──────── Records provided

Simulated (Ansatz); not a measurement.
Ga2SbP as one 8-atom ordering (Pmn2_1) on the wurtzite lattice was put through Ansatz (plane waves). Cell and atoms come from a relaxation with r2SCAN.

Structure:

────────────────

- [Exercise]
Beginning with the first line and ending with the last, copy the material above exactly.

- [Answer box]
Simulated (Ansatz); not a measurement.
Ga2SbP as one 8-atom ordering (Pmn2_1) on the wurtzite lattice was put through Ansatz (plane waves). Cell and atoms come from a relaxation with r2SCAN.

Structure:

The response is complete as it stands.